Data excerpts:
+ + + + + + +
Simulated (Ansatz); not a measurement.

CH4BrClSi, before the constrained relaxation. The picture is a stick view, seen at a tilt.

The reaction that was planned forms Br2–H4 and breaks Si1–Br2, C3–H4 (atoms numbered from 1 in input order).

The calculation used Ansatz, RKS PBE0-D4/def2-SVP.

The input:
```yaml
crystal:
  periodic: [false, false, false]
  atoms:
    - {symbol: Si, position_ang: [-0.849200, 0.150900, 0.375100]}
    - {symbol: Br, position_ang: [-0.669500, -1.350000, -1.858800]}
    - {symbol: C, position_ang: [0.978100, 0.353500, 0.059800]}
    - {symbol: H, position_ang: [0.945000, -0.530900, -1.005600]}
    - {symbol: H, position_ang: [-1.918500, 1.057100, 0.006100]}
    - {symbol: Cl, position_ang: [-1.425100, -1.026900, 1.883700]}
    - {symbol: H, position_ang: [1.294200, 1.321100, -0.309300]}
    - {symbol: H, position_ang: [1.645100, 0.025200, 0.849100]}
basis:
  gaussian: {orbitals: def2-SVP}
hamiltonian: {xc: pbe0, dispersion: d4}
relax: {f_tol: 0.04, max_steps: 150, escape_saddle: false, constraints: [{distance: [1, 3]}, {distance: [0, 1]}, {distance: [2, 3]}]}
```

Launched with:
+ + + + + + +

Task item: Print the lines above, unchanged, from the start of the records to the line with "The reaction that", including that final line.

Task answer:
Simulated (Ansatz); not a measurement.

CH4BrClSi, before the constrained relaxation. The picture is a stick view, seen at a tilt.

The reaction that was planned forms Br2–H4 and breaks Si1–Br2, C3–H4 (atoms numbered from 1 in input order).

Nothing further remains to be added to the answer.